§ §
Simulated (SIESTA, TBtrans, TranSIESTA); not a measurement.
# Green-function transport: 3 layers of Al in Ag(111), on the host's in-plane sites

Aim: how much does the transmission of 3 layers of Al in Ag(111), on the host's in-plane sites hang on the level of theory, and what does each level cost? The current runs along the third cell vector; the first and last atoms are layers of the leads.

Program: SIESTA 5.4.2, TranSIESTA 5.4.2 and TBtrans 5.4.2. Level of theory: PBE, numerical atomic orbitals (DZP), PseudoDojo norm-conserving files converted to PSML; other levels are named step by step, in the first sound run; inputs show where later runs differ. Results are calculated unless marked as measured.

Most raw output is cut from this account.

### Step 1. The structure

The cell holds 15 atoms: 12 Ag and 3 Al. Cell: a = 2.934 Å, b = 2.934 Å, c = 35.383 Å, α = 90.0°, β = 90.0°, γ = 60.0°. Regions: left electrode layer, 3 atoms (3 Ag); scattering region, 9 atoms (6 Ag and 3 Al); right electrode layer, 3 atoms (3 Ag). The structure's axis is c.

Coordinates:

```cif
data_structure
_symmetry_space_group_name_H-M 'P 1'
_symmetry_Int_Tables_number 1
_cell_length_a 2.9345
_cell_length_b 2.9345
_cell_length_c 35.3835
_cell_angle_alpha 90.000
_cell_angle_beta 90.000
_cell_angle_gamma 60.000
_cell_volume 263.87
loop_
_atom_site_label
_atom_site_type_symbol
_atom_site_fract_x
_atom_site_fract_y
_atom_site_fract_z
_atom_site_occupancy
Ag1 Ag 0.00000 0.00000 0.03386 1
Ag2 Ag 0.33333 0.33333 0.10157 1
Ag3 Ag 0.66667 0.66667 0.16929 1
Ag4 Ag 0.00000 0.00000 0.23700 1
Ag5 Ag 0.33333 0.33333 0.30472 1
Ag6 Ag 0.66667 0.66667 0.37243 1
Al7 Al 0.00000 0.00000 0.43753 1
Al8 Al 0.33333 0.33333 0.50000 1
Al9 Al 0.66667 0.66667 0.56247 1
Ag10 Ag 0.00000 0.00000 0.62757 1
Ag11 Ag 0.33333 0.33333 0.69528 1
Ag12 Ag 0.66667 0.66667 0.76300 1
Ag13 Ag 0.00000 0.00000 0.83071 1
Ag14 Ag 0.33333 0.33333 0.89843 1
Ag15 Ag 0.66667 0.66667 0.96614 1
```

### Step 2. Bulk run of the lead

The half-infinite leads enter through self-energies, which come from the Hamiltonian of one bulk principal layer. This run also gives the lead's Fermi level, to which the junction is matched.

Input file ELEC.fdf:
§ §

» Work item
Every line from the start of the material above through the line that contains "Aim: how much" must be written out exactly, with both ends included.

» Exercise output
Simulated (SIESTA, TBtrans, TranSIESTA); not a measurement.
# Green-function transport: 3 layers of Al in Ag(111), on the host's in-plane sites

Aim: how much does the transmission of 3 layers of Al in Ag(111), on the host's in-plane sites hang on the level of theory, and what does each level cost? The current runs along the third cell vector; the first and last atoms are layers of the leads.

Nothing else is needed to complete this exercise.